» **Work instruction**
Give again the lines of the data from its first line through the line with "# Hf2Au4, PBE: a". Change nothing.

—————

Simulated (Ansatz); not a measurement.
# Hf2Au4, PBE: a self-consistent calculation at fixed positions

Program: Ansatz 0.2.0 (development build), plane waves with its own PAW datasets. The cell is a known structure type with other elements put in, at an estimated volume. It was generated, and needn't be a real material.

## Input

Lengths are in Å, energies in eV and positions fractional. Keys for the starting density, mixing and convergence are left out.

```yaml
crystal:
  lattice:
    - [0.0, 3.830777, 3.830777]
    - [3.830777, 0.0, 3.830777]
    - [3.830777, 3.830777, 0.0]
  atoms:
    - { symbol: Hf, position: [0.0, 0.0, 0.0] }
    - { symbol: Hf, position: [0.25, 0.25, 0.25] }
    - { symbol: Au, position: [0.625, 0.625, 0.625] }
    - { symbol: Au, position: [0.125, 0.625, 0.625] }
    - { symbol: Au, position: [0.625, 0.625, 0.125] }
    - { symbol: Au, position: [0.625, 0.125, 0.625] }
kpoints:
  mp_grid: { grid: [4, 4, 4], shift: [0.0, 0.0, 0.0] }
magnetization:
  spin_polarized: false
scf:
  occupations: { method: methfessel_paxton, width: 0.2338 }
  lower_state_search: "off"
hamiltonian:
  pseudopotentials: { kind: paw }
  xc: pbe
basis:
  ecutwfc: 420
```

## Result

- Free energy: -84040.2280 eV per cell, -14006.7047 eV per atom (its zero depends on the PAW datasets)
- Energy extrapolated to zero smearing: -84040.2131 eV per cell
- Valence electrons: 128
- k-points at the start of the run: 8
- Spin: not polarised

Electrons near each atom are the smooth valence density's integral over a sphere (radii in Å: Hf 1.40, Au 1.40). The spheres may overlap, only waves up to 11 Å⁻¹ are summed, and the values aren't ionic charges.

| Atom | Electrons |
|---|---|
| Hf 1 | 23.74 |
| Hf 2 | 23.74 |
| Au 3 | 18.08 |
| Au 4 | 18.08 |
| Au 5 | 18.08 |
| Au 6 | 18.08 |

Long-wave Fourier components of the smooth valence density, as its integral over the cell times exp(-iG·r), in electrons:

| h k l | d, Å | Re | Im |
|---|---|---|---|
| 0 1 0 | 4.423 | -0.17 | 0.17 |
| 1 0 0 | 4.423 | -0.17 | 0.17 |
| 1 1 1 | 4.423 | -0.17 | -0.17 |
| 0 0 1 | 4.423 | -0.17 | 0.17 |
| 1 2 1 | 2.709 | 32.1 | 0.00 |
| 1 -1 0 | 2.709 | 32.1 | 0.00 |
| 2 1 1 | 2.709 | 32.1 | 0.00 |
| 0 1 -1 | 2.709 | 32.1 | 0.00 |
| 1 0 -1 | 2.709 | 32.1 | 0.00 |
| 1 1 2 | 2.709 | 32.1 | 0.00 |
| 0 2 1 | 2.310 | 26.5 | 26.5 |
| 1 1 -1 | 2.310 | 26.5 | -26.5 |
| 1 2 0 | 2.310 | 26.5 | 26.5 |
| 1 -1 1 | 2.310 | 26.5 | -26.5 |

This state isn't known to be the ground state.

—————

» **Written response**
Simulated (Ansatz); not a measurement.
# Hf2Au4, PBE: a self-consistent calculation at fixed positions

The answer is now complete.